REQUIREMENT:
Nothing but the lines from the start of the entries through the line containing "μB per cell." should appear in the answer, each given exactly.

INFORMATION GIVEN:
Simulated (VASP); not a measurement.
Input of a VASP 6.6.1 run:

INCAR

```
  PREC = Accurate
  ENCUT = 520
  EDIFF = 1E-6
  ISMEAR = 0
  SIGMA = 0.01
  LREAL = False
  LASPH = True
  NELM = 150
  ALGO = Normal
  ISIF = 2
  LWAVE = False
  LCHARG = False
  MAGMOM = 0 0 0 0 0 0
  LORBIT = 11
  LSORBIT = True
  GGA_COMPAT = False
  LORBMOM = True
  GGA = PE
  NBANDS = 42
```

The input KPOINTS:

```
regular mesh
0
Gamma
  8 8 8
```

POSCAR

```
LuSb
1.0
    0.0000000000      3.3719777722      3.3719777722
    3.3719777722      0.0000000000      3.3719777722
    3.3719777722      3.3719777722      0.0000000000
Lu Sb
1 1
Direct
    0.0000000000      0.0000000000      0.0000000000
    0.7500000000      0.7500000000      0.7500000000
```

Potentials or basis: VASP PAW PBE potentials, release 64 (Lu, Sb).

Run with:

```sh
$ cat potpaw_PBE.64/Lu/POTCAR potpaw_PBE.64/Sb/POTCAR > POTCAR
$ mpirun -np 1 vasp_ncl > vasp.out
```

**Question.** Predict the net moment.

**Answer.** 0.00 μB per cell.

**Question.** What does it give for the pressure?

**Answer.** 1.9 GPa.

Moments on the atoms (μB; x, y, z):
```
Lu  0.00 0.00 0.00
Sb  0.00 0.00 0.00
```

EXPECTED ANSWER:
Simulated (VASP); not a measurement.
Input of a VASP 6.6.1 run:

INCAR

```
  PREC = Accurate
  ENCUT = 520
  EDIFF = 1E-6
  ISMEAR = 0
  SIGMA = 0.01
  LREAL = False
  LASPH = True
  NELM = 150
  ALGO = Normal
  ISIF = 2
  LWAVE = False
  LCHARG = False
  MAGMOM = 0 0 0 0 0 0
  LORBIT = 11
  LSORBIT = True
  GGA_COMPAT = False
  LORBMOM = True
  GGA = PE
  NBANDS = 42
```

The input KPOINTS:

```
regular mesh
0
Gamma
  8 8 8
```

POSCAR

```
LuSb
1.0
    0.0000000000      3.3719777722      3.3719777722
    3.3719777722      0.0000000000      3.3719777722
    3.3719777722      3.3719777722      0.0000000000
Lu Sb
1 1
Direct
    0.0000000000      0.0000000000      0.0000000000
    0.7500000000      0.7500000000      0.7500000000
```

Potentials or basis: VASP PAW PBE potentials, release 64 (Lu, Sb).

Run with:

```sh
$ cat potpaw_PBE.64/Lu/POTCAR potpaw_PBE.64/Sb/POTCAR > POTCAR
$ mpirun -np 1 vasp_ncl > vasp.out
```

**Question.** Predict the net moment.

**Answer.** 0.00 μB per cell.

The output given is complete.